**ENTRIES SHOWN**.
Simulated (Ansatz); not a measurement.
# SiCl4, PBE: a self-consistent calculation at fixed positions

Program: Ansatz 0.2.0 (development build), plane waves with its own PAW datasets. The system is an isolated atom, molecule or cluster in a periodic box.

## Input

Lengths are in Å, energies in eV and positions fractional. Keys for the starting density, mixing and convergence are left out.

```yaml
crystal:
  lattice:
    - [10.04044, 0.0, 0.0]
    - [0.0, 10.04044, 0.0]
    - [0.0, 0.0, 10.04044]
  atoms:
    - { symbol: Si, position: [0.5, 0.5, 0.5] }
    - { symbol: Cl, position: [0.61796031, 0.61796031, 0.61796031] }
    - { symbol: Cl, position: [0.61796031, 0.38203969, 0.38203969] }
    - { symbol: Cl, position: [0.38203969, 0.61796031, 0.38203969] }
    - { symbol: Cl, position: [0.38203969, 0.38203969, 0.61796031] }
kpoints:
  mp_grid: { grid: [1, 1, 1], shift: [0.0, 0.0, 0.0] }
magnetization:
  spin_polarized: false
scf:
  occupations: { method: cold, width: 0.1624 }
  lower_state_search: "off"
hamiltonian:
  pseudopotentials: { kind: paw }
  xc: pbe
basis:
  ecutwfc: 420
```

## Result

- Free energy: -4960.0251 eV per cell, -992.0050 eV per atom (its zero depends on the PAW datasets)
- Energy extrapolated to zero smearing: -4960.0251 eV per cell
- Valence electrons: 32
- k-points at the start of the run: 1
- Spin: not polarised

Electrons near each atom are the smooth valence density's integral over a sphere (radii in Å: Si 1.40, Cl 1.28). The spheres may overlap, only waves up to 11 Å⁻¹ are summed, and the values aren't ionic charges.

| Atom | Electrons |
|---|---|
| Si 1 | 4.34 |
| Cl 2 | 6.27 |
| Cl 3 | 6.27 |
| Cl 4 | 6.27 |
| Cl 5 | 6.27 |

**REQUIRED ACTION**. Of the entries above, repeat exactly the lines between the line with "- Free energy: -4960.0251" and the line with "- Spin: not polarised", inclusive, and no others.

**YOUR SOLUTION**.
- Free energy: -4960.0251 eV per cell, -992.0050 eV per atom (its zero depends on the PAW datasets)
- Energy extrapolated to zero smearing: -4960.0251 eV per cell
- Valence electrons: 32
- k-points at the start of the run: 1
- Spin: not polarised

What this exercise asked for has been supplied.